Every line in the listing should be set down again verbatim.

━━━━━ Source data ━━━━━
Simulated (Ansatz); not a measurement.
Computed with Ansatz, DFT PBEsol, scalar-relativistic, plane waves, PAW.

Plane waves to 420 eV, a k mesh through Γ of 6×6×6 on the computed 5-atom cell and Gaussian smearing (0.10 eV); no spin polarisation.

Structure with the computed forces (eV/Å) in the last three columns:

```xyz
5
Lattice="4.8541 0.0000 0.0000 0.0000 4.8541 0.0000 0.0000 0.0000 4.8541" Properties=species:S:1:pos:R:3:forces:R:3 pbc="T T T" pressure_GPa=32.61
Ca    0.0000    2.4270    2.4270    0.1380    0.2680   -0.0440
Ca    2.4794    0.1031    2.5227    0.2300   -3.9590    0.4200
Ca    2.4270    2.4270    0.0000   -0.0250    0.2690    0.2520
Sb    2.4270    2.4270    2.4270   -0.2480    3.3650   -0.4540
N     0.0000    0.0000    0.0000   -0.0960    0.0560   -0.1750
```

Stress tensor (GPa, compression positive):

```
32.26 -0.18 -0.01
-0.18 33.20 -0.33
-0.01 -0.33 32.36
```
━━━━━

#### Exercise solution
Simulated (Ansatz); not a measurement.
Computed with Ansatz, DFT PBEsol, scalar-relativistic, plane waves, PAW.

Plane waves to 420 eV, a k mesh through Γ of 6×6×6 on the computed 5-atom cell and Gaussian smearing (0.10 eV); no spin polarisation.

Structure with the computed forces (eV/Å) in the last three columns:

```xyz
5
Lattice="4.8541 0.0000 0.0000 0.0000 4.8541 0.0000 0.0000 0.0000 4.8541" Properties=species:S:1:pos:R:3:forces:R:3 pbc="T T T" pressure_GPa=32.61
Ca    0.0000    2.4270    2.4270    0.1380    0.2680   -0.0440
Ca    2.4794    0.1031    2.5227    0.2300   -3.9590    0.4200
Ca    2.4270    2.4270    0.0000   -0.0250    0.2690    0.2520
Sb    2.4270    2.4270    2.4270   -0.2480    3.3650   -0.4540
N     0.0000    0.0000    0.0000   -0.0960    0.0560   -0.1750
```

Stress tensor (GPa, compression positive):

```
32.26 -0.18 -0.01
-0.18 33.20 -0.33
-0.01 -0.33 32.36
```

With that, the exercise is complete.